* **Work request**
How does the data below read from its first line through the line containing "Q: What is the"? Print those lines exactly.

* **Data listing**
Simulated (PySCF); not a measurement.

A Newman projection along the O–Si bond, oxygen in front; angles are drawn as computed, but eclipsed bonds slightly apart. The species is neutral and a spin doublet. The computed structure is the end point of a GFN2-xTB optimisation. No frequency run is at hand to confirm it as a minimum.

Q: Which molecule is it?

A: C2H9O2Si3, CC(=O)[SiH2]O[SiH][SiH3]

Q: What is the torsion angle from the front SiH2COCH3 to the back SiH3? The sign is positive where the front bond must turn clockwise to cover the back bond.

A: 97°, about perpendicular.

* **Problem solution**
Simulated (PySCF); not a measurement.

A Newman projection along the O–Si bond, oxygen in front; angles are drawn as computed, but eclipsed bonds slightly apart. The species is neutral and a spin doublet. The computed structure is the end point of a GFN2-xTB optimisation. No frequency run is at hand to confirm it as a minimum.

Q: Which molecule is it?

A: C2H9O2Si3, CC(=O)[SiH2]O[SiH][SiH3]

Q: What is the torsion angle from the front SiH2COCH3 to the back SiH3? The sign is positive where the front bond must turn clockwise to cover the back bond.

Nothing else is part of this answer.